[Record extracts]

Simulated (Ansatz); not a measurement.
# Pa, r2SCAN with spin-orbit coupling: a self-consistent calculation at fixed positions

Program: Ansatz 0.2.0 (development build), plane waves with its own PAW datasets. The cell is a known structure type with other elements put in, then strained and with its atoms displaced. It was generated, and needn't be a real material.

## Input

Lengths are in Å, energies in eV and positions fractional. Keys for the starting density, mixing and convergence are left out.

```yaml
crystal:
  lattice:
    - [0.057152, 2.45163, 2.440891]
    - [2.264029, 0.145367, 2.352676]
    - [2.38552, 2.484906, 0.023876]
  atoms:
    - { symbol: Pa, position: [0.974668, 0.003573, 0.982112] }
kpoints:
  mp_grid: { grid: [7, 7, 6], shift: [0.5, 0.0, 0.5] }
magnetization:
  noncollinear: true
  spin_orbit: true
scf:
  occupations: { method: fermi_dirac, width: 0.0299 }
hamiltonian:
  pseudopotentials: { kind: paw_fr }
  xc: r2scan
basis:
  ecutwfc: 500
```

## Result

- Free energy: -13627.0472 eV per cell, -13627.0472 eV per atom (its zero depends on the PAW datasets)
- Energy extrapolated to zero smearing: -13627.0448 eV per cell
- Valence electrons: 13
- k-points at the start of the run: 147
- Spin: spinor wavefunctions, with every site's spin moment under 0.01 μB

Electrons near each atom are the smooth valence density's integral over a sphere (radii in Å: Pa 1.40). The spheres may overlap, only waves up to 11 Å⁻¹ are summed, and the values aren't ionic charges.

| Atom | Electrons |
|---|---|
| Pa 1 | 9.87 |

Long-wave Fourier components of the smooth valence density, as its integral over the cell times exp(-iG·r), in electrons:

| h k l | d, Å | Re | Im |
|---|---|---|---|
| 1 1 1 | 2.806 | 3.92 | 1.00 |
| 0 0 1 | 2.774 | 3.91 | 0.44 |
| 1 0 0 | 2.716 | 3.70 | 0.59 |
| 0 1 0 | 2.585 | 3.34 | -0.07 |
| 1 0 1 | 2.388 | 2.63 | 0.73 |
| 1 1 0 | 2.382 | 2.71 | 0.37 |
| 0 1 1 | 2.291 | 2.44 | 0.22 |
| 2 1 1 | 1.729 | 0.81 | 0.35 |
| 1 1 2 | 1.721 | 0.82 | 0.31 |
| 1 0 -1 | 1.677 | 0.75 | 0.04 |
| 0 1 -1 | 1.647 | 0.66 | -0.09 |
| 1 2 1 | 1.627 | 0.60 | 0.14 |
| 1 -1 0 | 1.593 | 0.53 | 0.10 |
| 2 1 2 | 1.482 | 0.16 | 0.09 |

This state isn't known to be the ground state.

[/Record extracts]

Copying word for word, give each line of the data above from the first one through the line containing "# Pa, r2SCAN", and nothing else.

Simulated (Ansatz); not a measurement.
# Pa, r2SCAN with spin-orbit coupling: a self-consistent calculation at fixed positions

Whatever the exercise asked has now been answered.